● Raw data
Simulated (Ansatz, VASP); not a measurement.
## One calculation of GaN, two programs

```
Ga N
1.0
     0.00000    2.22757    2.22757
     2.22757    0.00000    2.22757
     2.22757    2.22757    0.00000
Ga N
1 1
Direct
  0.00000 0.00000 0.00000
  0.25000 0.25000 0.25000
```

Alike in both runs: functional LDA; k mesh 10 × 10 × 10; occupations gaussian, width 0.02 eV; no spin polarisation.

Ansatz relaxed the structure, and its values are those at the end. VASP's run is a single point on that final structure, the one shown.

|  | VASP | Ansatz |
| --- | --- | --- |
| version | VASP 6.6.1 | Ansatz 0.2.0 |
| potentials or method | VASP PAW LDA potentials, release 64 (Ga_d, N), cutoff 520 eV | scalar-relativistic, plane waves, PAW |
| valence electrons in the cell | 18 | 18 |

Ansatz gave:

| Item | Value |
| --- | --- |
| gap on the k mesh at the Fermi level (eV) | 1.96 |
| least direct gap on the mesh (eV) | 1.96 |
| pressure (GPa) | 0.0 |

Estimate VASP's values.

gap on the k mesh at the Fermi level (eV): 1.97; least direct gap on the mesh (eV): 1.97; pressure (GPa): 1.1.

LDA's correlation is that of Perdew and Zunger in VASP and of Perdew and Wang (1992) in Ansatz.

● Requirement
Line by line, repeat the material precisely.

● Written answer
Simulated (Ansatz, VASP); not a measurement.
## One calculation of GaN, two programs

```
Ga N
1.0
     0.00000    2.22757    2.22757
     2.22757    0.00000    2.22757
     2.22757    2.22757    0.00000
Ga N
1 1
Direct
  0.00000 0.00000 0.00000
  0.25000 0.25000 0.25000
```

Alike in both runs: functional LDA; k mesh 10 × 10 × 10; occupations gaussian, width 0.02 eV; no spin polarisation.

Ansatz relaxed the structure, and its values are those at the end. VASP's run is a single point on that final structure, the one shown.

|  | VASP | Ansatz |
| --- | --- | --- |
| version | VASP 6.6.1 | Ansatz 0.2.0 |
| potentials or method | VASP PAW LDA potentials, release 64 (Ga_d, N), cutoff 520 eV | scalar-relativistic, plane waves, PAW |
| valence electrons in the cell | 18 | 18 |

Ansatz gave:

| Item | Value |
| --- | --- |
| gap on the k mesh at the Fermi level (eV) | 1.96 |
| least direct gap on the mesh (eV) | 1.96 |
| pressure (GPa) | 0.0 |

Estimate VASP's values.

gap on the k mesh at the Fermi level (eV): 1.97; least direct gap on the mesh (eV): 1.97; pressure (GPa): 1.1.

LDA's correlation is that of Perdew and Zunger in VASP and of Perdew and Wang (1992) in Ansatz.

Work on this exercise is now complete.